▸ Assignment: From the first line of the entries below to the line with "Computed with Ansatz: DFT, PBE, plane", give each line again exactly.

▸ Data provided:
---*---
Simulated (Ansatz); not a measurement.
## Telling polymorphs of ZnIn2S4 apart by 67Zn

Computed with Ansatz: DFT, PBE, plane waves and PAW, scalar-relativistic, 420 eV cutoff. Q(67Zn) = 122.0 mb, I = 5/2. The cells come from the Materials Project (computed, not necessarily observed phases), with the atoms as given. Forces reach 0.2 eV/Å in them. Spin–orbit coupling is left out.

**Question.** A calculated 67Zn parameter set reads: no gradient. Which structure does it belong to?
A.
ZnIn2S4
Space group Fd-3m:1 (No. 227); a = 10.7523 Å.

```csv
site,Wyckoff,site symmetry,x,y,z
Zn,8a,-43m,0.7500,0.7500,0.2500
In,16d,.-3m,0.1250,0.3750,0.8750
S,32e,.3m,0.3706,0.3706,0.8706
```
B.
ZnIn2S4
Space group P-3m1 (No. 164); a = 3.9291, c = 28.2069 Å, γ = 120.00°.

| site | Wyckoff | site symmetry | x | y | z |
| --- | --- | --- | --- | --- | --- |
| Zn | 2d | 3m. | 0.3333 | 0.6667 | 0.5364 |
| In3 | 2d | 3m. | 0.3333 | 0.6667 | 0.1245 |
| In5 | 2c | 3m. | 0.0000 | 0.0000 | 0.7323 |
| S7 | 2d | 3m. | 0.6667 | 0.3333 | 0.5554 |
---*---

▸ Exercise output:
Simulated (Ansatz); not a measurement.
## Telling polymorphs of ZnIn2S4 apart by 67Zn

Computed with Ansatz: DFT, PBE, plane waves and PAW, scalar-relativistic, 420 eV cutoff. Q(67Zn) = 122.0 mb, I = 5/2. The cells come from the Materials Project (computed, not necessarily observed phases), with the atoms as given. Forces reach 0.2 eV/Å in them. Spin–orbit coupling is left out.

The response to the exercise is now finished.